**Action item**
An exact copy of all the data below is needed.

**Dataset entries**
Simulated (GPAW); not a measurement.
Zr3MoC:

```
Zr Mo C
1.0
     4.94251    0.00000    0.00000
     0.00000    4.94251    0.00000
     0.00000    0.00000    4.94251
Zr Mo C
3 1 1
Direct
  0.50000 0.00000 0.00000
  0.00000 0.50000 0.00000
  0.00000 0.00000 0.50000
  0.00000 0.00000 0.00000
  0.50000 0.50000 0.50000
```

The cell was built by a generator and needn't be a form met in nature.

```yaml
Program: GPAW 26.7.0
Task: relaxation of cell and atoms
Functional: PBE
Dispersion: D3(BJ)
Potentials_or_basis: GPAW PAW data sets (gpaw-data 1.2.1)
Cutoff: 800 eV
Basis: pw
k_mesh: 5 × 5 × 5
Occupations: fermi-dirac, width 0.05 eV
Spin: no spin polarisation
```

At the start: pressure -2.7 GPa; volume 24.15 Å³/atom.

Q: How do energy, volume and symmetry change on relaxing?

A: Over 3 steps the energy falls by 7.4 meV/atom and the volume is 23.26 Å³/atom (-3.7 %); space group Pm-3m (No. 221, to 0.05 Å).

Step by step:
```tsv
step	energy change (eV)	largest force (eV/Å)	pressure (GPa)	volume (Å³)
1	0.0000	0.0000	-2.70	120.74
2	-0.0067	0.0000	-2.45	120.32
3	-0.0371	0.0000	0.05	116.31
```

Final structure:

**Result**
Simulated (GPAW); not a measurement.
Zr3MoC:

```
Zr Mo C
1.0
     4.94251    0.00000    0.00000
     0.00000    4.94251    0.00000
     0.00000    0.00000    4.94251
Zr Mo C
3 1 1
Direct
  0.50000 0.00000 0.00000
  0.00000 0.50000 0.00000
  0.00000 0.00000 0.50000
  0.00000 0.00000 0.00000
  0.50000 0.50000 0.50000
```

The cell was built by a generator and needn't be a form met in nature.

```yaml
Program: GPAW 26.7.0
Task: relaxation of cell and atoms
Functional: PBE
Dispersion: D3(BJ)
Potentials_or_basis: GPAW PAW data sets (gpaw-data 1.2.1)
Cutoff: 800 eV
Basis: pw
k_mesh: 5 × 5 × 5
Occupations: fermi-dirac, width 0.05 eV
Spin: no spin polarisation
```

At the start: pressure -2.7 GPa; volume 24.15 Å³/atom.

Q: How do energy, volume and symmetry change on relaxing?

A: Over 3 steps the energy falls by 7.4 meV/atom and the volume is 23.26 Å³/atom (-3.7 %); space group Pm-3m (No. 221, to 0.05 Å).

Step by step:
```tsv
step	energy change (eV)	largest force (eV/Å)	pressure (GPa)	volume (Å³)
1	0.0000	0.0000	-2.70	120.74
2	-0.0067	0.0000	-2.45	120.32
3	-0.0371	0.0000	0.05	116.31
```

Final structure:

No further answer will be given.